- **BRIEF**
Every line from the first in the listing below to the line containing "Question: Give the" is to be repeated exactly, and no line past it.

(Beginning of INFORMATION SUPPLIED)

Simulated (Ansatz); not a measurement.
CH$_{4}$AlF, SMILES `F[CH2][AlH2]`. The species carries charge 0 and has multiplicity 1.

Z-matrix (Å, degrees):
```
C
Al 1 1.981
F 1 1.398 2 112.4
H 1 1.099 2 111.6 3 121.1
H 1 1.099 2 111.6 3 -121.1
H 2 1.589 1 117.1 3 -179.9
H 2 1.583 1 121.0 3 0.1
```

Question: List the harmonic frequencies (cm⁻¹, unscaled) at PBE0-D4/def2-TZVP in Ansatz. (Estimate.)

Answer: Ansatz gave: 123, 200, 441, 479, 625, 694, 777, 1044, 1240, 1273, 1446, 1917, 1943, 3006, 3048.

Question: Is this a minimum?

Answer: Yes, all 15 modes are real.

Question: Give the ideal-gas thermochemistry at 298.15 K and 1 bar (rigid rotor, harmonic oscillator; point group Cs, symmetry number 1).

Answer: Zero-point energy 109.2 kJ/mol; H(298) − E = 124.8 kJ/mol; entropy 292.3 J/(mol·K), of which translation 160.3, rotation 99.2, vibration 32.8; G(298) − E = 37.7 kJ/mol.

(End of INFORMATION SUPPLIED)

- **WORKED SOLUTION**
Simulated (Ansatz); not a measurement.
CH$_{4}$AlF, SMILES `F[CH2][AlH2]`. The species carries charge 0 and has multiplicity 1.

Z-matrix (Å, degrees):
```
C
Al 1 1.981
F 1 1.398 2 112.4
H 1 1.099 2 111.6 3 121.1
H 1 1.099 2 111.6 3 -121.1
H 2 1.589 1 117.1 3 -179.9
H 2 1.583 1 121.0 3 0.1
```

Question: List the harmonic frequencies (cm⁻¹, unscaled) at PBE0-D4/def2-TZVP in Ansatz. (Estimate.)

Answer: Ansatz gave: 123, 200, 441, 479, 625, 694, 777, 1044, 1240, 1273, 1446, 1917, 1943, 3006, 3048.

Question: Is this a minimum?

Answer: Yes, all 15 modes are real.

Question: Give the ideal-gas thermochemistry at 298.15 K and 1 bar (rigid rotor, harmonic oscillator; point group Cs, symmetry number 1).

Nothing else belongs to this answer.